═══
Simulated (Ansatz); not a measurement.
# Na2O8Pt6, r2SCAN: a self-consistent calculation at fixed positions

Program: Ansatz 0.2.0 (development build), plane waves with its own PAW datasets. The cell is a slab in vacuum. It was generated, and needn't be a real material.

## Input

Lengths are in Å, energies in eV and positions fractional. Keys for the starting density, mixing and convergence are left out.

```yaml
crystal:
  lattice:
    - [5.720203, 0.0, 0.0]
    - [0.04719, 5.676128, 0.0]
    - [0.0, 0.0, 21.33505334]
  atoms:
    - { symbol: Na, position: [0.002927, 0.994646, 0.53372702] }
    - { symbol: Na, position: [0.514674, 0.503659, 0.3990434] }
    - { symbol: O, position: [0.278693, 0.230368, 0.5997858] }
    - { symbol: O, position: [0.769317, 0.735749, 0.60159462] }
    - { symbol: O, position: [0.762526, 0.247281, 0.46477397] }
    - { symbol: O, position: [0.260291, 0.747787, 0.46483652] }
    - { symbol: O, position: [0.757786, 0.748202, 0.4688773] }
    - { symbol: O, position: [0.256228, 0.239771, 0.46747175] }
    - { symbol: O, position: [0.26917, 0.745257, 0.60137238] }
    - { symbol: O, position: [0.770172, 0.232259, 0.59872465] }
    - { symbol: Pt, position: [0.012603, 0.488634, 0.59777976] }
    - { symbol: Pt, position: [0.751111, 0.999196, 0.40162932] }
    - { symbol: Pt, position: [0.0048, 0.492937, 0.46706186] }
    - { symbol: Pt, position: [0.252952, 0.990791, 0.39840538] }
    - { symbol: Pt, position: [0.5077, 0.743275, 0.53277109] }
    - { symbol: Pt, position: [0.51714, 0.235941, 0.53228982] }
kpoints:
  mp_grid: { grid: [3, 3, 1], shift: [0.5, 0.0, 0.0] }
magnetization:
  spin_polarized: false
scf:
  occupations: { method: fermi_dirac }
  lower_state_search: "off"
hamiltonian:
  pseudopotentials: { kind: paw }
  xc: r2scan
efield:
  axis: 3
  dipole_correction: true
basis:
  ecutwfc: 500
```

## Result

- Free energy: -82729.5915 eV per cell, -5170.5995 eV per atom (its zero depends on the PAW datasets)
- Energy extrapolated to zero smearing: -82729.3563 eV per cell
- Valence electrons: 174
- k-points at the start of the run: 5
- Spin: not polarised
═══

Assignment: Would you print, exactly as written, every line above from the one holding "- Energy extrapolated" through the one holding "- k-points at the start of the run: 5", with both included and no other lines?

Exercise result:
- Energy extrapolated to zero smearing: -82729.3563 eV per cell
- Valence electrons: 174
- k-points at the start of the run: 5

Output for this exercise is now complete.